*Data shown:*
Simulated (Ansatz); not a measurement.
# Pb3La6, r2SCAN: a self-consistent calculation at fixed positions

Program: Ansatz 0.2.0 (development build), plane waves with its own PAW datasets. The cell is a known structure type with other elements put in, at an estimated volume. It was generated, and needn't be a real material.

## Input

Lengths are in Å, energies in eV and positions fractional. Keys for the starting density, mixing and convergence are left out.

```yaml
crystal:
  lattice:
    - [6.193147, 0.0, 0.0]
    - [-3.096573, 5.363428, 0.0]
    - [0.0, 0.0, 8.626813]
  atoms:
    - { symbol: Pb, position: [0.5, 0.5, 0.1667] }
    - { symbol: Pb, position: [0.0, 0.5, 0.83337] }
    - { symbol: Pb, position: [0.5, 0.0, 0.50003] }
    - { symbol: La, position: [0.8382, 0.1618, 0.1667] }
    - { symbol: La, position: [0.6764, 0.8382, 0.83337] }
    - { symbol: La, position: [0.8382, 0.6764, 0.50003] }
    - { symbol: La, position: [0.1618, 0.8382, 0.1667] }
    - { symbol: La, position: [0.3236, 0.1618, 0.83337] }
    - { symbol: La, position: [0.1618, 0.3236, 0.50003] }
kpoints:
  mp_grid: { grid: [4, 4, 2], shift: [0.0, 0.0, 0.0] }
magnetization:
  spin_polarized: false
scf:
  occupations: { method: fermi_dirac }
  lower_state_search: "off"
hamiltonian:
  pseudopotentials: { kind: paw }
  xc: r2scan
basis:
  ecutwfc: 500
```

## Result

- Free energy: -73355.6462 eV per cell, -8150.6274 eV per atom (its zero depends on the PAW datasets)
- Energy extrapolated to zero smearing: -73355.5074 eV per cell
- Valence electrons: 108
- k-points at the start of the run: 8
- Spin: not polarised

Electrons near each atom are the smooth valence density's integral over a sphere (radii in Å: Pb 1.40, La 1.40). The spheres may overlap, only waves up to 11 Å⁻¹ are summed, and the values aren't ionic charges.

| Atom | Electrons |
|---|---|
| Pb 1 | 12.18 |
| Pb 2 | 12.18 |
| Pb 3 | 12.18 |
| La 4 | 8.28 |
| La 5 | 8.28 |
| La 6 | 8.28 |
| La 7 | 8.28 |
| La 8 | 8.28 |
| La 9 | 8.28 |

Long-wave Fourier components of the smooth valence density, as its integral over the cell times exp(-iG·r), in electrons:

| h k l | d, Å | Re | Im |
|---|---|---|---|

*Work order:* Everything above from the line with "- k-points at the start of the run: 8" to the line with "Å | Re | Im |", both included, must be repeated exactly, and nothing outside that range.

*Answer area:*
- k-points at the start of the run: 8
- Spin: not polarised

Electrons near each atom are the smooth valence density's integral over a sphere (radii in Å: Pb 1.40, La 1.40). The spheres may overlap, only waves up to 11 Å⁻¹ are summed, and the values aren't ionic charges.

| Atom | Electrons |
|---|---|
| Pb 1 | 12.18 |
| Pb 2 | 12.18 |
| Pb 3 | 12.18 |
| La 4 | 8.28 |
| La 5 | 8.28 |
| La 6 | 8.28 |
| La 7 | 8.28 |
| La 8 | 8.28 |
| La 9 | 8.28 |

Long-wave Fourier components of the smooth valence density, as its integral over the cell times exp(-iG·r), in electrons:

| h k l | d, Å | Re | Im |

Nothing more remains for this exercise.